══════

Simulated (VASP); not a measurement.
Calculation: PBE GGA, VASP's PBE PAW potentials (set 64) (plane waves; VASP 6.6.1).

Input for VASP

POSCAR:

══════

## [ACTION ITEM]
Quote, with nothing altered, all lines from the start of the entries to the line that carries "Input for VASP", inclusive.

## [EXERCISE ANSWER]
Simulated (VASP); not a measurement.
Calculation: PBE GGA, VASP's PBE PAW potentials (set 64) (plane waves; VASP 6.6.1).

Input for VASP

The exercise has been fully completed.